EXERCISE: Transcribe the records below. Leave nothing out and change nothing.

EXCERPTED RECORDS:
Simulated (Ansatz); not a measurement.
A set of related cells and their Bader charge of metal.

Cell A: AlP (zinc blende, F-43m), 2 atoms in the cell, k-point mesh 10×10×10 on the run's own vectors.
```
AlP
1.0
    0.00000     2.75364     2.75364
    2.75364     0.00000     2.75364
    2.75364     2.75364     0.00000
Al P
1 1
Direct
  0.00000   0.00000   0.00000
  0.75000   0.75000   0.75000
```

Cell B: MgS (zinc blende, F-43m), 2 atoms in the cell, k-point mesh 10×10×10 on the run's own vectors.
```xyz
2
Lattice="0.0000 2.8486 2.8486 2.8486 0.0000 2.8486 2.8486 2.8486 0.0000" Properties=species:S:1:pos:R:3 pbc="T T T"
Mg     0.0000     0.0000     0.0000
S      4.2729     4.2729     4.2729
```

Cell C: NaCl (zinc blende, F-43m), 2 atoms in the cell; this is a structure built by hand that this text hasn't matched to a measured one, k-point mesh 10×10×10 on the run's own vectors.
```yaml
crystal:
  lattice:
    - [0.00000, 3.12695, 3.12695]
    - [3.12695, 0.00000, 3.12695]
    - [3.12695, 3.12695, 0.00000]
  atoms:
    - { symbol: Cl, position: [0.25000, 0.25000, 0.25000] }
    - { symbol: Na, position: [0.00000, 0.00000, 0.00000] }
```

RESPONSE:
Simulated (Ansatz); not a measurement.
A set of related cells and their Bader charge of metal.

Cell A: AlP (zinc blende, F-43m), 2 atoms in the cell, k-point mesh 10×10×10 on the run's own vectors.
```
AlP
1.0
    0.00000     2.75364     2.75364
    2.75364     0.00000     2.75364
    2.75364     2.75364     0.00000
Al P
1 1
Direct
  0.00000   0.00000   0.00000
  0.75000   0.75000   0.75000
```

Cell B: MgS (zinc blende, F-43m), 2 atoms in the cell, k-point mesh 10×10×10 on the run's own vectors.
```xyz
2
Lattice="0.0000 2.8486 2.8486 2.8486 0.0000 2.8486 2.8486 2.8486 0.0000" Properties=species:S:1:pos:R:3 pbc="T T T"
Mg     0.0000     0.0000     0.0000
S      4.2729     4.2729     4.2729
```

Cell C: NaCl (zinc blende, F-43m), 2 atoms in the cell; this is a structure built by hand that this text hasn't matched to a measured one, k-point mesh 10×10×10 on the run's own vectors.
```yaml
crystal:
  lattice:
    - [0.00000, 3.12695, 3.12695]
    - [3.12695, 0.00000, 3.12695]
    - [3.12695, 3.12695, 0.00000]
  atoms:
    - { symbol: Cl, position: [0.25000, 0.25000, 0.25000] }
    - { symbol: Na, position: [0.00000, 0.00000, 0.00000] }
```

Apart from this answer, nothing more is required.